__WORK ITEM__:
All of the data that follows should be written out exactly.

:::::

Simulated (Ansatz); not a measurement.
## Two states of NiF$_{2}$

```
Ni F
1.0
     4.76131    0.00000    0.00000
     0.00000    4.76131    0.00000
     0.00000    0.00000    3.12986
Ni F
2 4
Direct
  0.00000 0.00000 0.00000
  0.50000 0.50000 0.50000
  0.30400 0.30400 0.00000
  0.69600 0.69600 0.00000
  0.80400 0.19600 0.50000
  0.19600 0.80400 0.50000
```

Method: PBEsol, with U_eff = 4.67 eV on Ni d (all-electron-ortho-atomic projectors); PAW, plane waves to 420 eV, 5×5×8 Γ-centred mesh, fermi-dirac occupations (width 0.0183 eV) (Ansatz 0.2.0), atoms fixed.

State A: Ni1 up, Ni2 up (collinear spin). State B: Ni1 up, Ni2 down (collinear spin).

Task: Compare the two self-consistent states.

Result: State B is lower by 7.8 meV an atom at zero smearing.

:::::

__ANSWER BOX__:
Simulated (Ansatz); not a measurement.
## Two states of NiF$_{2}$

```
Ni F
1.0
     4.76131    0.00000    0.00000
     0.00000    4.76131    0.00000
     0.00000    0.00000    3.12986
Ni F
2 4
Direct
  0.00000 0.00000 0.00000
  0.50000 0.50000 0.50000
  0.30400 0.30400 0.00000
  0.69600 0.69600 0.00000
  0.80400 0.19600 0.50000
  0.19600 0.80400 0.50000
```

Method: PBEsol, with U_eff = 4.67 eV on Ni d (all-electron-ortho-atomic projectors); PAW, plane waves to 420 eV, 5×5×8 Γ-centred mesh, fermi-dirac occupations (width 0.0183 eV) (Ansatz 0.2.0), atoms fixed.

State A: Ni1 up, Ni2 up (collinear spin). State B: Ni1 up, Ni2 down (collinear spin).

Task: Compare the two self-consistent states.

Result: State B is lower by 7.8 meV an atom at zero smearing.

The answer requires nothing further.